######
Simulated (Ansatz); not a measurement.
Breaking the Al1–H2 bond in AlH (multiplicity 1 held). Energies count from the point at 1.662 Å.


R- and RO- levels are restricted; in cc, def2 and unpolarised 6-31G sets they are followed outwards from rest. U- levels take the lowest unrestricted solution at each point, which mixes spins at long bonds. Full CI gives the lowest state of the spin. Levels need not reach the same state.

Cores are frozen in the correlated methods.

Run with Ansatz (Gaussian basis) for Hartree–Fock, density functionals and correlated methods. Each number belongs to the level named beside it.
######

Requirement: Ending with the line containing "Cores are frozen in the correlated methods.", please print exactly the lines of the material above from its first line onward, and nothing else.

Reply:
Simulated (Ansatz); not a measurement.
Breaking the Al1–H2 bond in AlH (multiplicity 1 held). Energies count from the point at 1.662 Å.


R- and RO- levels are restricted; in cc, def2 and unpolarised 6-31G sets they are followed outwards from rest. U- levels take the lowest unrestricted solution at each point, which mixes spins at long bonds. Full CI gives the lowest state of the spin. Levels need not reach the same state.

Cores are frozen in the correlated methods.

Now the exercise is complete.